_Required action_
Lines from the start of the data through the line containing "Atoms that lie" must be given again exactly. Leave the others out.

_Exercise data_
===

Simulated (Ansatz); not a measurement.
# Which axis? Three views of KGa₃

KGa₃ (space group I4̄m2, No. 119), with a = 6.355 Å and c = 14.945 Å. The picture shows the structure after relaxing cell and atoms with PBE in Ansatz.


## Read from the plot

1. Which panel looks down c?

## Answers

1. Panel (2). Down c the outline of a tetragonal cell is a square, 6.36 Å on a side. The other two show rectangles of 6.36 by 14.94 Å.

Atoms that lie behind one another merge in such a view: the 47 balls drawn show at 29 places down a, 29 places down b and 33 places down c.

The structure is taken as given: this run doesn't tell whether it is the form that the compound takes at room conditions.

===

_Written response_
Simulated (Ansatz); not a measurement.
# Which axis? Three views of KGa₃

KGa₃ (space group I4̄m2, No. 119), with a = 6.355 Å and c = 14.945 Å. The picture shows the structure after relaxing cell and atoms with PBE in Ansatz.


## Read from the plot

1. Which panel looks down c?

## Answers

1. Panel (2). Down c the outline of a tetragonal cell is a square, 6.36 Å on a side. The other two show rectangles of 6.36 by 14.94 Å.

Atoms that lie behind one another merge in such a view: the 47 balls drawn show at 29 places down a, 29 places down b and 33 places down c.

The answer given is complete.